- [Listed records]:
________________________
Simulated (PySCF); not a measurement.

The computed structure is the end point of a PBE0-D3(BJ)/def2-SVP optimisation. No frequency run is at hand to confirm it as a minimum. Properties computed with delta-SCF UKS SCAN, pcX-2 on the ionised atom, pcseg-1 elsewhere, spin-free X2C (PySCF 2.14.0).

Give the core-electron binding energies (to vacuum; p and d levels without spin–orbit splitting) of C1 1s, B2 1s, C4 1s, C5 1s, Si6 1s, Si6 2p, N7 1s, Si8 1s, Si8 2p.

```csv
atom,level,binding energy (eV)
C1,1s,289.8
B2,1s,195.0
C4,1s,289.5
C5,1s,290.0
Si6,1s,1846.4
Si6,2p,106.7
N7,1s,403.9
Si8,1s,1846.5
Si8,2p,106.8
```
________________________

- [Work instruction]:
Only the lines from the start of the material through the line containing "The computed structure" should be repeated, and they should be repeated exactly.

- [Exercise response]:
Simulated (PySCF); not a measurement.

The computed structure is the end point of a PBE0-D3(BJ)/def2-SVP optimisation. No frequency run is at hand to confirm it as a minimum. Properties computed with delta-SCF UKS SCAN, pcX-2 on the ionised atom, pcseg-1 elsewhere, spin-free X2C (PySCF 2.14.0).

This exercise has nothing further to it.